§ **Work instruction**
The answer should consist solely of the lines from the first one below through the line containing "The cell was", copied exactly.

§ **Dataset excerpts**
*-*-*
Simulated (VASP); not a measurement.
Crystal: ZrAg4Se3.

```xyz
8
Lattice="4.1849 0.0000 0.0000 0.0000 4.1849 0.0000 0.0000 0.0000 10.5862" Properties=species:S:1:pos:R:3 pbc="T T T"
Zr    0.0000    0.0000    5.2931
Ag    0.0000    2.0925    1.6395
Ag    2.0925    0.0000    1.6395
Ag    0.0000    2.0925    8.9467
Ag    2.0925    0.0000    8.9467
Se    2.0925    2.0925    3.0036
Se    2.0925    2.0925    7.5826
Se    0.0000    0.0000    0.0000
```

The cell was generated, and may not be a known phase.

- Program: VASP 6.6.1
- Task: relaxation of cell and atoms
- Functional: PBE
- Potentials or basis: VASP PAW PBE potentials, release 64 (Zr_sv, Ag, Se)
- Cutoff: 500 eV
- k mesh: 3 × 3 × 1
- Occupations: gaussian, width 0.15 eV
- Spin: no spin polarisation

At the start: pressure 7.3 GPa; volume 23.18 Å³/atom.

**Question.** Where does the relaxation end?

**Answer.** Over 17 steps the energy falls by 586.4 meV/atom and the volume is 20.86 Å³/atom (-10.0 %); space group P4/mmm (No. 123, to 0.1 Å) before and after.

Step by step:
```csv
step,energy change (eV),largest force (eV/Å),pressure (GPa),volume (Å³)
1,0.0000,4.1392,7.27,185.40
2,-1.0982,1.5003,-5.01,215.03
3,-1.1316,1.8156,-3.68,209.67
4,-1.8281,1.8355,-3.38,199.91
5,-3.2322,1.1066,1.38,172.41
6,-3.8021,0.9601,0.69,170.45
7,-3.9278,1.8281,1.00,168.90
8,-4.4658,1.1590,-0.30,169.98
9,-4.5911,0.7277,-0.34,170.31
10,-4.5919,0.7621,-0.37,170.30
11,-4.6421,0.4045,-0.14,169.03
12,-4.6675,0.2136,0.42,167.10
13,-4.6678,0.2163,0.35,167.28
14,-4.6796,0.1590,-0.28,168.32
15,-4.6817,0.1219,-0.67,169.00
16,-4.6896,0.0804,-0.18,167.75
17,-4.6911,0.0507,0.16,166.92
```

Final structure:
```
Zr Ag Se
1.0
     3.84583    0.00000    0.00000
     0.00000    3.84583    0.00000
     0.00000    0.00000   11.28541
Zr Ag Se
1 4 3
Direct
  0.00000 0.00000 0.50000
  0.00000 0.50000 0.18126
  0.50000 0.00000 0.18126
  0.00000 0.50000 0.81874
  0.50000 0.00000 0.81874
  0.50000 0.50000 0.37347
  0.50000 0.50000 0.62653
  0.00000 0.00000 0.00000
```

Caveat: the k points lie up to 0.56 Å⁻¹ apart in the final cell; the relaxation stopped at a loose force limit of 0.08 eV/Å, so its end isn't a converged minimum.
*-*-*

§ **Task result**
Simulated (VASP); not a measurement.
Crystal: ZrAg4Se3.

```xyz
8
Lattice="4.1849 0.0000 0.0000 0.0000 4.1849 0.0000 0.0000 0.0000 10.5862" Properties=species:S:1:pos:R:3 pbc="T T T"
Zr    0.0000    0.0000    5.2931
Ag    0.0000    2.0925    1.6395
Ag    2.0925    0.0000    1.6395
Ag    0.0000    2.0925    8.9467
Ag    2.0925    0.0000    8.9467
Se    2.0925    2.0925    3.0036
Se    2.0925    2.0925    7.5826
Se    0.0000    0.0000    0.0000
```

The cell was generated, and may not be a known phase.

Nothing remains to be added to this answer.